* _DATA SHOWN_:
╭──

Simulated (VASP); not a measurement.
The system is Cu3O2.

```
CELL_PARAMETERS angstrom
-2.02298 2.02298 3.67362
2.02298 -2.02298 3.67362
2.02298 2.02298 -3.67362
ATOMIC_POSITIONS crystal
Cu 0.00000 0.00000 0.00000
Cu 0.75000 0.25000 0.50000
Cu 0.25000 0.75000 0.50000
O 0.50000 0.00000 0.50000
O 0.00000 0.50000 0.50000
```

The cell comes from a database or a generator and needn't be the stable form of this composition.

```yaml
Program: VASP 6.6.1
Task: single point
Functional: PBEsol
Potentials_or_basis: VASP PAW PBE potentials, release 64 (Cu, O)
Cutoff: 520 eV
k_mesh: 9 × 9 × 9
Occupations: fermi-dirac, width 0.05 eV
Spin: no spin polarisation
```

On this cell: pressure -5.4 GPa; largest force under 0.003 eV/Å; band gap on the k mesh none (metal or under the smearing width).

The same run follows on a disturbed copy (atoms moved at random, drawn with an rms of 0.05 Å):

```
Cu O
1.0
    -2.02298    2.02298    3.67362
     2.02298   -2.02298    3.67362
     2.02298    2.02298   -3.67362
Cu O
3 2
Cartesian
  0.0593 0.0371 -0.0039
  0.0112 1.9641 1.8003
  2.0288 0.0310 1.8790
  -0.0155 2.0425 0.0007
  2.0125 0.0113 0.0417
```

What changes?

╰──

* _ASSIGNED TASK_:
Transcribe all the material exactly.

* _TASK RESPONSE_:
Simulated (VASP); not a measurement.
The system is Cu3O2.

```
CELL_PARAMETERS angstrom
-2.02298 2.02298 3.67362
2.02298 -2.02298 3.67362
2.02298 2.02298 -3.67362
ATOMIC_POSITIONS crystal
Cu 0.00000 0.00000 0.00000
Cu 0.75000 0.25000 0.50000
Cu 0.25000 0.75000 0.50000
O 0.50000 0.00000 0.50000
O 0.00000 0.50000 0.50000
```

The cell comes from a database or a generator and needn't be the stable form of this composition.

```yaml
Program: VASP 6.6.1
Task: single point
Functional: PBEsol
Potentials_or_basis: VASP PAW PBE potentials, release 64 (Cu, O)
Cutoff: 520 eV
k_mesh: 9 × 9 × 9
Occupations: fermi-dirac, width 0.05 eV
Spin: no spin polarisation
```

On this cell: pressure -5.4 GPa; largest force under 0.003 eV/Å; band gap on the k mesh none (metal or under the smearing width).

The same run follows on a disturbed copy (atoms moved at random, drawn with an rms of 0.05 Å):

```
Cu O
1.0
    -2.02298    2.02298    3.67362
     2.02298   -2.02298    3.67362
     2.02298    2.02298   -3.67362
Cu O
3 2
Cartesian
  0.0593 0.0371 -0.0039
  0.0112 1.9641 1.8003
  2.0288 0.0310 1.8790
  -0.0155 2.0425 0.0007
  2.0125 0.0113 0.0417
```

What changes?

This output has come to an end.